────────────────────────────────────────

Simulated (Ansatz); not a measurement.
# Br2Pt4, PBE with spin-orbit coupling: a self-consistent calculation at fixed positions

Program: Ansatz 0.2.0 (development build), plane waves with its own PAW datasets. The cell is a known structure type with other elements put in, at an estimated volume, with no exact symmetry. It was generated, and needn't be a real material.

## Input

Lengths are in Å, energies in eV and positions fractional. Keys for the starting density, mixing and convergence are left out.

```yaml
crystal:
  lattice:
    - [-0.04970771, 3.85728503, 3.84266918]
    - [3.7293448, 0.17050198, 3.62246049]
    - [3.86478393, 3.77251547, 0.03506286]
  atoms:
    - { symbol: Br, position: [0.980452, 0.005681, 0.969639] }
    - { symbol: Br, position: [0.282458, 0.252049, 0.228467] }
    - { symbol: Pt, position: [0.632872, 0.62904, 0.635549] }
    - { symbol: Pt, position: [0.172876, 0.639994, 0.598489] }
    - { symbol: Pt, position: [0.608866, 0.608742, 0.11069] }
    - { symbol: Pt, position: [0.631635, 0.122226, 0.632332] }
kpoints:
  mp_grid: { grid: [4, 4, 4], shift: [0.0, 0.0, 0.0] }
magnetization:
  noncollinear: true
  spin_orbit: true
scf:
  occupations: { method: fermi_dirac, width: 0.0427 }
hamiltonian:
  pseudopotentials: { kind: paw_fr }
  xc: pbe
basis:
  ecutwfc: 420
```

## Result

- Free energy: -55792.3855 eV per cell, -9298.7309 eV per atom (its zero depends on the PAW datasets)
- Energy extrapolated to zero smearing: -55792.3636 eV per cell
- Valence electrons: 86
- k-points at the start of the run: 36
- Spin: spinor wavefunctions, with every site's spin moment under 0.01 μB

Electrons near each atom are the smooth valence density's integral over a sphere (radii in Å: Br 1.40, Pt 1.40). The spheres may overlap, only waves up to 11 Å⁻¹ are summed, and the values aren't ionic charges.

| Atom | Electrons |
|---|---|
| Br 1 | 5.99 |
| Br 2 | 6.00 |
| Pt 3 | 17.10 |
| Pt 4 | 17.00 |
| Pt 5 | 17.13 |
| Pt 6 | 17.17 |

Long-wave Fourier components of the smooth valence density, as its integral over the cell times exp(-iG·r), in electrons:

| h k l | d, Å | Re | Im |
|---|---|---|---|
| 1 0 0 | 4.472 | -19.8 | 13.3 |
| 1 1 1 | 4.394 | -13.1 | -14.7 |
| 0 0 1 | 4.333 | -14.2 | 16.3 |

────────────────────────────────────────

Output, please, only the lines running from the start of the entries through the line that contains "- Spin: spinor", including both of those lines.

* _Exercise solution_:
Simulated (Ansatz); not a measurement.
# Br2Pt4, PBE with spin-orbit coupling: a self-consistent calculation at fixed positions

Program: Ansatz 0.2.0 (development build), plane waves with its own PAW datasets. The cell is a known structure type with other elements put in, at an estimated volume, with no exact symmetry. It was generated, and needn't be a real material.

## Input

Lengths are in Å, energies in eV and positions fractional. Keys for the starting density, mixing and convergence are left out.

```yaml
crystal:
  lattice:
    - [-0.04970771, 3.85728503, 3.84266918]
    - [3.7293448, 0.17050198, 3.62246049]
    - [3.86478393, 3.77251547, 0.03506286]
  atoms:
    - { symbol: Br, position: [0.980452, 0.005681, 0.969639] }
    - { symbol: Br, position: [0.282458, 0.252049, 0.228467] }
    - { symbol: Pt, position: [0.632872, 0.62904, 0.635549] }
    - { symbol: Pt, position: [0.172876, 0.639994, 0.598489] }
    - { symbol: Pt, position: [0.608866, 0.608742, 0.11069] }
    - { symbol: Pt, position: [0.631635, 0.122226, 0.632332] }
kpoints:
  mp_grid: { grid: [4, 4, 4], shift: [0.0, 0.0, 0.0] }
magnetization:
  noncollinear: true
  spin_orbit: true
scf:
  occupations: { method: fermi_dirac, width: 0.0427 }
hamiltonian:
  pseudopotentials: { kind: paw_fr }
  xc: pbe
basis:
  ecutwfc: 420
```

## Result

- Free energy: -55792.3855 eV per cell, -9298.7309 eV per atom (its zero depends on the PAW datasets)
- Energy extrapolated to zero smearing: -55792.3636 eV per cell
- Valence electrons: 86
- k-points at the start of the run: 36
- Spin: spinor wavefunctions, with every site's spin moment under 0.01 μB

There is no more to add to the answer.